__Information shown__
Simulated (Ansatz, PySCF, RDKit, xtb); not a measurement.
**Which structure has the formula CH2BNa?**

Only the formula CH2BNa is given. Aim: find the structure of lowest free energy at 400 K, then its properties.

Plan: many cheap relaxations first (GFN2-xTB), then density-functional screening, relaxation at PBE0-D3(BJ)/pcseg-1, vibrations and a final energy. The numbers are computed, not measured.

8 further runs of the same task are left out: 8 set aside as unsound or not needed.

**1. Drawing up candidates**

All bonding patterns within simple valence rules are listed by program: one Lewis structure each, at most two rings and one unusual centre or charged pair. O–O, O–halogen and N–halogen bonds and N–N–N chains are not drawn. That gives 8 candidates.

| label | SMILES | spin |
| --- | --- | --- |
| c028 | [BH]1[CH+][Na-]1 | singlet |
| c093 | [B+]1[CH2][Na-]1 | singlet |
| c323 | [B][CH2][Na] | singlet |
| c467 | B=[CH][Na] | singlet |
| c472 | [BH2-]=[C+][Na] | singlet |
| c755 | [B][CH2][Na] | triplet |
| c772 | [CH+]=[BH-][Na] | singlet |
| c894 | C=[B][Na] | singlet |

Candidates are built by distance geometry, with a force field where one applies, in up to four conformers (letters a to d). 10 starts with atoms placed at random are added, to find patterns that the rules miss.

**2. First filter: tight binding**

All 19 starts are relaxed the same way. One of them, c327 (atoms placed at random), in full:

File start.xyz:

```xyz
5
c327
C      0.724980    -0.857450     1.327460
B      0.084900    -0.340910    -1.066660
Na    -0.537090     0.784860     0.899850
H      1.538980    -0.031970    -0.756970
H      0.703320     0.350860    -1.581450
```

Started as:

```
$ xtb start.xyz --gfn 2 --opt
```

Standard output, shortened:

__Task item__
From the records above, repeat exactly the lines from the one with "All bonding patterns" through the one with "[B+]1[CH2][Na-]1 | singlet |", both included.

__Task solution__
All bonding patterns within simple valence rules are listed by program: one Lewis structure each, at most two rings and one unusual centre or charged pair. O–O, O–halogen and N–halogen bonds and N–N–N chains are not drawn. That gives 8 candidates.

| label | SMILES | spin |
| --- | --- | --- |
| c028 | [BH]1[CH+][Na-]1 | singlet |
| c093 | [B+]1[CH2][Na-]1 | singlet |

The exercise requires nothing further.